> _Required action_
Of the entries below, return only those lines from the line with "All numbers below" to the line with "The right one", exactly, both included.

◆ ◆ ◆ ◆
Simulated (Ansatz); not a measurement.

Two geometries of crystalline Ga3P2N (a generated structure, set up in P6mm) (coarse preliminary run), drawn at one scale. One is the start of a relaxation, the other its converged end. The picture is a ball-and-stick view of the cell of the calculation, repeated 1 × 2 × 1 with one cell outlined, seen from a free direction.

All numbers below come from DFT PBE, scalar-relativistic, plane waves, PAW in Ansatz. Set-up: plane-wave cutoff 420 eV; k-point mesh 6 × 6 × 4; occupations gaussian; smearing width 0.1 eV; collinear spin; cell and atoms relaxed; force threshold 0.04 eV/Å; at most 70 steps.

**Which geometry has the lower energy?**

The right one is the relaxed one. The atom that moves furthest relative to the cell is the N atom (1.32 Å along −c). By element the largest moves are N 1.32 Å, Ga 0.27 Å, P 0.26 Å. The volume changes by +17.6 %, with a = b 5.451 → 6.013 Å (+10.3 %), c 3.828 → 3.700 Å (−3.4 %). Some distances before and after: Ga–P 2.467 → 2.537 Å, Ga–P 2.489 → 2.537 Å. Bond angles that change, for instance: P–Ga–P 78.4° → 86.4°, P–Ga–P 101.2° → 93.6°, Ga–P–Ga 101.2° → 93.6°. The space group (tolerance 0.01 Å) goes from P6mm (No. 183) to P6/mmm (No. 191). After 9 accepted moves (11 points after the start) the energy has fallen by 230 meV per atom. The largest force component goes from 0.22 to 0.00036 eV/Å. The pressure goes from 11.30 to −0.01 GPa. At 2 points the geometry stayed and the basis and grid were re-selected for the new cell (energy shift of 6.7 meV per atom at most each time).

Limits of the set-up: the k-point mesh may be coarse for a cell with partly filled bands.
◆ ◆ ◆ ◆

> _Written response_
All numbers below come from DFT PBE, scalar-relativistic, plane waves, PAW in Ansatz. Set-up: plane-wave cutoff 420 eV; k-point mesh 6 × 6 × 4; occupations gaussian; smearing width 0.1 eV; collinear spin; cell and atoms relaxed; force threshold 0.04 eV/Å; at most 70 steps.

**Which geometry has the lower energy?**

The right one is the relaxed one. The atom that moves furthest relative to the cell is the N atom (1.32 Å along −c). By element the largest moves are N 1.32 Å, Ga 0.27 Å, P 0.26 Å. The volume changes by +17.6 %, with a = b 5.451 → 6.013 Å (+10.3 %), c 3.828 → 3.700 Å (−3.4 %). Some distances before and after: Ga–P 2.467 → 2.537 Å, Ga–P 2.489 → 2.537 Å. Bond angles that change, for instance: P–Ga–P 78.4° → 86.4°, P–Ga–P 101.2° → 93.6°, Ga–P–Ga 101.2° → 93.6°. The space group (tolerance 0.01 Å) goes from P6mm (No. 183) to P6/mmm (No. 191). After 9 accepted moves (11 points after the start) the energy has fallen by 230 meV per atom. The largest force component goes from 0.22 to 0.00036 eV/Å. The pressure goes from 11.30 to −0.01 GPa. At 2 points the geometry stayed and the basis and grid were re-selected for the new cell (energy shift of 6.7 meV per atom at most each time).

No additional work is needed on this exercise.